§ **Brief**:
Write out the data below exactly, beginning with the first line and ending once the line that has "spin polarisation |" is written.

** Given information follows **

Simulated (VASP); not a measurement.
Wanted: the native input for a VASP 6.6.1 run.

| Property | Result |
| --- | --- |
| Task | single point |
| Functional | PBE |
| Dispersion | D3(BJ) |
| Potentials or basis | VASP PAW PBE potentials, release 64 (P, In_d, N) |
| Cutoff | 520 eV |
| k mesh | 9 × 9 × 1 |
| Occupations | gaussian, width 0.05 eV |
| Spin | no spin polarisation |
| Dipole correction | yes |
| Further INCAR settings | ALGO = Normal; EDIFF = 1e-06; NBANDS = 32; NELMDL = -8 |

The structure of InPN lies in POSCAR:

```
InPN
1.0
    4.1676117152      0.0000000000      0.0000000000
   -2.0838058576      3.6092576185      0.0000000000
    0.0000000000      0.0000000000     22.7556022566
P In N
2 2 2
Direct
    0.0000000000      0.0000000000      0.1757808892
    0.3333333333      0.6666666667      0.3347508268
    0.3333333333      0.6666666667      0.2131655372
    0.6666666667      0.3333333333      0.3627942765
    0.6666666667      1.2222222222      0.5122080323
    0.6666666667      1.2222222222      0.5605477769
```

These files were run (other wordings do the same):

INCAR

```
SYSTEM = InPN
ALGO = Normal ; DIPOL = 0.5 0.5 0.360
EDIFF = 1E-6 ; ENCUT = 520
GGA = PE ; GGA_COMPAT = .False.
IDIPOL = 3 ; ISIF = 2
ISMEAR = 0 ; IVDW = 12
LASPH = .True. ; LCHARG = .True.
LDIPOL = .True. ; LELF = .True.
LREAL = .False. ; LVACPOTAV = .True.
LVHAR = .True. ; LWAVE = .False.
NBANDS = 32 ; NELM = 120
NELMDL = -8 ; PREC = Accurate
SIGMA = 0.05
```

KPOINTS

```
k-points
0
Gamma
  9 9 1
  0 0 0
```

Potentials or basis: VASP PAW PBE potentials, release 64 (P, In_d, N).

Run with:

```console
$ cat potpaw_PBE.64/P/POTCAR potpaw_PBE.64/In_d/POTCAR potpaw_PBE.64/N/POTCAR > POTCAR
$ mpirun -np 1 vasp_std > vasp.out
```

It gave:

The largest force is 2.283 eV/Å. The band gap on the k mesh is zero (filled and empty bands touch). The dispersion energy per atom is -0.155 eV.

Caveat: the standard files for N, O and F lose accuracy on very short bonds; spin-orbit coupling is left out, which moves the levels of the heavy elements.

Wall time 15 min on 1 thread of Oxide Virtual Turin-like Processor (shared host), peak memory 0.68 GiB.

** End of Given information **

§ **Written answer**:
Simulated (VASP); not a measurement.
Wanted: the native input for a VASP 6.6.1 run.

| Property | Result |
| --- | --- |
| Task | single point |
| Functional | PBE |
| Dispersion | D3(BJ) |
| Potentials or basis | VASP PAW PBE potentials, release 64 (P, In_d, N) |
| Cutoff | 520 eV |
| k mesh | 9 × 9 × 1 |
| Occupations | gaussian, width 0.05 eV |
| Spin | no spin polarisation |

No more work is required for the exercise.